## Assignment
Stopping right after the line with "## (2) Baseline", please reproduce the material below exactly from its first line.

※ ※ ※

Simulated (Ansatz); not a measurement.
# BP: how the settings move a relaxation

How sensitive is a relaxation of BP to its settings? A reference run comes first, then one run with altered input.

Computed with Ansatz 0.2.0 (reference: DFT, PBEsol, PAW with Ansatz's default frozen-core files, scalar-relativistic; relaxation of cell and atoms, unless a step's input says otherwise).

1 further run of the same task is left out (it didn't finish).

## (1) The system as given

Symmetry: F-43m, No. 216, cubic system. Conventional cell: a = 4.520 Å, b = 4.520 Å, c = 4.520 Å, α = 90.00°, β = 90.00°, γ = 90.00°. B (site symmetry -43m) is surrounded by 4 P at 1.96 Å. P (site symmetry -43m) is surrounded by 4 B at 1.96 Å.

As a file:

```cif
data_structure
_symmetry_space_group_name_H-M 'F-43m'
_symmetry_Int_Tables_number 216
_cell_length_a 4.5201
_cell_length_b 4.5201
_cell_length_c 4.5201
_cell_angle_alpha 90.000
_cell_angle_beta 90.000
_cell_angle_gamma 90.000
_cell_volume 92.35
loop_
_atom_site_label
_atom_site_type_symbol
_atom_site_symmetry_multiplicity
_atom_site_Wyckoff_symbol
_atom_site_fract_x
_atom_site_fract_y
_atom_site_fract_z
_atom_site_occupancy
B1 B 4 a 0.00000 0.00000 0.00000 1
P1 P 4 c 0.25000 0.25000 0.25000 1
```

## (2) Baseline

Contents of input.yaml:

※ ※ ※

## Task solution
Simulated (Ansatz); not a measurement.
# BP: how the settings move a relaxation

How sensitive is a relaxation of BP to its settings? A reference run comes first, then one run with altered input.

Computed with Ansatz 0.2.0 (reference: DFT, PBEsol, PAW with Ansatz's default frozen-core files, scalar-relativistic; relaxation of cell and atoms, unless a step's input says otherwise).

1 further run of the same task is left out (it didn't finish).

## (1) The system as given

Symmetry: F-43m, No. 216, cubic system. Conventional cell: a = 4.520 Å, b = 4.520 Å, c = 4.520 Å, α = 90.00°, β = 90.00°, γ = 90.00°. B (site symmetry -43m) is surrounded by 4 P at 1.96 Å. P (site symmetry -43m) is surrounded by 4 B at 1.96 Å.

As a file:

```cif
data_structure
_symmetry_space_group_name_H-M 'F-43m'
_symmetry_Int_Tables_number 216
_cell_length_a 4.5201
_cell_length_b 4.5201
_cell_length_c 4.5201
_cell_angle_alpha 90.000
_cell_angle_beta 90.000
_cell_angle_gamma 90.000
_cell_volume 92.35
loop_
_atom_site_label
_atom_site_type_symbol
_atom_site_symmetry_multiplicity
_atom_site_Wyckoff_symbol
_atom_site_fract_x
_atom_site_fract_y
_atom_site_fract_z
_atom_site_occupancy
B1 B 4 a 0.00000 0.00000 0.00000 1
P1 P 4 c 0.25000 0.25000 0.25000 1
```

## (2) Baseline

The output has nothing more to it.